Work order:
Give back, exactly as written, the lines from the beginning of the listing through the one that contains "- Drude plasma energy: 4.9 eV".

Excerpted records:
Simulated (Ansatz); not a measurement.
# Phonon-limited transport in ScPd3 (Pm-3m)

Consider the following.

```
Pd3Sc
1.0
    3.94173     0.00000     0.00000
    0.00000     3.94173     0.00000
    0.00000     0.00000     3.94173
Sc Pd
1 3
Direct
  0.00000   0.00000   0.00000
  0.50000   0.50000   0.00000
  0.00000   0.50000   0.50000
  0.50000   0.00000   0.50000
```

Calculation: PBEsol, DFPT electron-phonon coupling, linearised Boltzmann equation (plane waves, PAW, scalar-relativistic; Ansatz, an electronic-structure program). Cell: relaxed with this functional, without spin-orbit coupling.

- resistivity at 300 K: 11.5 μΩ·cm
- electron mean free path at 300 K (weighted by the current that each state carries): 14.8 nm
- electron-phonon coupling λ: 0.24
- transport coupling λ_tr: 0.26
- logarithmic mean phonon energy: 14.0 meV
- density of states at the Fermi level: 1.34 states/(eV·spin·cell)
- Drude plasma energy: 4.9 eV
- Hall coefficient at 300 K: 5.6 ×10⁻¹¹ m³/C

Exercise solution:
Simulated (Ansatz); not a measurement.
# Phonon-limited transport in ScPd3 (Pm-3m)

Consider the following.

```
Pd3Sc
1.0
    3.94173     0.00000     0.00000
    0.00000     3.94173     0.00000
    0.00000     0.00000     3.94173
Sc Pd
1 3
Direct
  0.00000   0.00000   0.00000
  0.50000   0.50000   0.00000
  0.00000   0.50000   0.50000
  0.50000   0.00000   0.50000
```

Calculation: PBEsol, DFPT electron-phonon coupling, linearised Boltzmann equation (plane waves, PAW, scalar-relativistic; Ansatz, an electronic-structure program). Cell: relaxed with this functional, without spin-orbit coupling.

- resistivity at 300 K: 11.5 μΩ·cm
- electron mean free path at 300 K (weighted by the current that each state carries): 14.8 nm
- electron-phonon coupling λ: 0.24
- transport coupling λ_tr: 0.26
- logarithmic mean phonon energy: 14.0 meV
- density of states at the Fermi level: 1.34 states/(eV·spin·cell)
- Drude plasma energy: 4.9 eV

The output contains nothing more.